= Beginning of Section =
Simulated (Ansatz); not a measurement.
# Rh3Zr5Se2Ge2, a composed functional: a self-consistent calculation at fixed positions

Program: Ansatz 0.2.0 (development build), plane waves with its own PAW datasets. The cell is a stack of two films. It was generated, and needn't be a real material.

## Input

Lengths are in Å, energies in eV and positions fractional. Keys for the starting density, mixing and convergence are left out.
= End of Section =

A faithful copy of all the material is the required answer.

Simulated (Ansatz); not a measurement.
# Rh3Zr5Se2Ge2, a composed functional: a self-consistent calculation at fixed positions

Program: Ansatz 0.2.0 (development build), plane waves with its own PAW datasets. The cell is a stack of two films. It was generated, and needn't be a real material.

## Input

Lengths are in Å, energies in eV and positions fractional. Keys for the starting density, mixing and convergence are left out.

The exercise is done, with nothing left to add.